- **Provided records**:
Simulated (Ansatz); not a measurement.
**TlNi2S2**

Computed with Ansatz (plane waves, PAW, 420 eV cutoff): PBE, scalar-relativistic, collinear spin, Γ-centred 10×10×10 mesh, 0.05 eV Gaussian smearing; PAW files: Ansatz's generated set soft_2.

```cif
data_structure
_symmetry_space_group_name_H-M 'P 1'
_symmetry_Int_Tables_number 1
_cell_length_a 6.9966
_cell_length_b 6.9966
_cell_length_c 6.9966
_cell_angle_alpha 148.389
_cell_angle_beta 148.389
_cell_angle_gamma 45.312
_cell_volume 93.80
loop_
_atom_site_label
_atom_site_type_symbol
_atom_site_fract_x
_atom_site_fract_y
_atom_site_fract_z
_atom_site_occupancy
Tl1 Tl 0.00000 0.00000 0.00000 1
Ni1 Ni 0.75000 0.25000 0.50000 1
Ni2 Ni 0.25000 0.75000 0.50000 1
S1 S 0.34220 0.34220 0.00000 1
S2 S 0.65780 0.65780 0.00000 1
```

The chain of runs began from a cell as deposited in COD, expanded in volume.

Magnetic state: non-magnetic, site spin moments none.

- **Assignment**: Repeat back the data above, exact to the last character.

- **Response box**:
Simulated (Ansatz); not a measurement.
**TlNi2S2**

Computed with Ansatz (plane waves, PAW, 420 eV cutoff): PBE, scalar-relativistic, collinear spin, Γ-centred 10×10×10 mesh, 0.05 eV Gaussian smearing; PAW files: Ansatz's generated set soft_2.

```cif
data_structure
_symmetry_space_group_name_H-M 'P 1'
_symmetry_Int_Tables_number 1
_cell_length_a 6.9966
_cell_length_b 6.9966
_cell_length_c 6.9966
_cell_angle_alpha 148.389
_cell_angle_beta 148.389
_cell_angle_gamma 45.312
_cell_volume 93.80
loop_
_atom_site_label
_atom_site_type_symbol
_atom_site_fract_x
_atom_site_fract_y
_atom_site_fract_z
_atom_site_occupancy
Tl1 Tl 0.00000 0.00000 0.00000 1
Ni1 Ni 0.75000 0.25000 0.50000 1
Ni2 Ni 0.25000 0.75000 0.50000 1
S1 S 0.34220 0.34220 0.00000 1
S2 S 0.65780 0.65780 0.00000 1
```

The chain of runs began from a cell as deposited in COD, expanded in volume.

Magnetic state: non-magnetic, site spin moments none.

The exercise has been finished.